%%

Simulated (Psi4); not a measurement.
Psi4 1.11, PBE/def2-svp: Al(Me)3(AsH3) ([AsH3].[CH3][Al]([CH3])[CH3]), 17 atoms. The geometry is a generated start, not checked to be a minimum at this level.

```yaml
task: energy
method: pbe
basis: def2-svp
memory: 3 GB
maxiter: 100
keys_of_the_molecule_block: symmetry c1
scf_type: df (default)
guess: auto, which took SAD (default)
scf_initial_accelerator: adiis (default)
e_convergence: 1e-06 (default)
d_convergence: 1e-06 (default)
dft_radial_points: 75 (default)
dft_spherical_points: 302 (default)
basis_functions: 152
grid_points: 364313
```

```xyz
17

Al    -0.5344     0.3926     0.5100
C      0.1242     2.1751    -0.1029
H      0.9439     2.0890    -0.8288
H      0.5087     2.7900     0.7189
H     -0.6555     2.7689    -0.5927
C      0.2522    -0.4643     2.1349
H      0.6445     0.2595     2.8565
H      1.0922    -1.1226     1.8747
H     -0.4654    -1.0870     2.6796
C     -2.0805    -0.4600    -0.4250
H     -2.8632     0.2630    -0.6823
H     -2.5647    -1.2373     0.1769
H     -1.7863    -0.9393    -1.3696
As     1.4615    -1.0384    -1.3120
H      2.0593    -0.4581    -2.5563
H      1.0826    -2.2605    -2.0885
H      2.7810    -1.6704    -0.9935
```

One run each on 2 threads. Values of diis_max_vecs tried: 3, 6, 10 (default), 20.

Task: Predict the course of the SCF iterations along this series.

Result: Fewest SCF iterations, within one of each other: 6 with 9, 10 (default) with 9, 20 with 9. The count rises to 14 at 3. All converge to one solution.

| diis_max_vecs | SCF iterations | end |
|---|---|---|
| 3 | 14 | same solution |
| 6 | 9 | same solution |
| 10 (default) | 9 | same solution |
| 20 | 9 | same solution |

%%

* [REQUIRED ACTION]:
In the material above, transcribe exactly the lines beginning at the one with "6 | 9 | same solution |" and ending at the one with "(default) | 9 | same solution |", both included.

* [WRITTEN RESPONSE]:
| 6 | 9 | same solution |
| 10 (default) | 9 | same solution |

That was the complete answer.